= Record set =
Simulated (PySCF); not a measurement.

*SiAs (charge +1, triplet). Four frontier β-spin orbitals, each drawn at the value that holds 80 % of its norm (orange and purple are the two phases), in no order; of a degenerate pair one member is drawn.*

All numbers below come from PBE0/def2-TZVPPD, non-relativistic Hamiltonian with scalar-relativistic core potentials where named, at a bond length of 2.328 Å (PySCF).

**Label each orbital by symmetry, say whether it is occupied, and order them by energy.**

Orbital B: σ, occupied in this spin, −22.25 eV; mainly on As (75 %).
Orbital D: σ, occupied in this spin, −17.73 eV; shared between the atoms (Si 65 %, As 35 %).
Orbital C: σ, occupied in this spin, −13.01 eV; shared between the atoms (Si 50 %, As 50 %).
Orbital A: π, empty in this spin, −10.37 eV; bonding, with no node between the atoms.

= Activity =
Using only the entries above, output the line with "member is drawn.*", the line with "Orbital C: σ, occupied", and all lines between them, exactly as they stand.

= Written response =
*SiAs (charge +1, triplet). Four frontier β-spin orbitals, each drawn at the value that holds 80 % of its norm (orange and purple are the two phases), in no order; of a degenerate pair one member is drawn.*

All numbers below come from PBE0/def2-TZVPPD, non-relativistic Hamiltonian with scalar-relativistic core potentials where named, at a bond length of 2.328 Å (PySCF).

**Label each orbital by symmetry, say whether it is occupied, and order them by energy.**

Orbital B: σ, occupied in this spin, −22.25 eV; mainly on As (75 %).
Orbital D: σ, occupied in this spin, −17.73 eV; shared between the atoms (Si 65 %, As 35 %).
Orbital C: σ, occupied in this spin, −13.01 eV; shared between the atoms (Si 50 %, As 50 %).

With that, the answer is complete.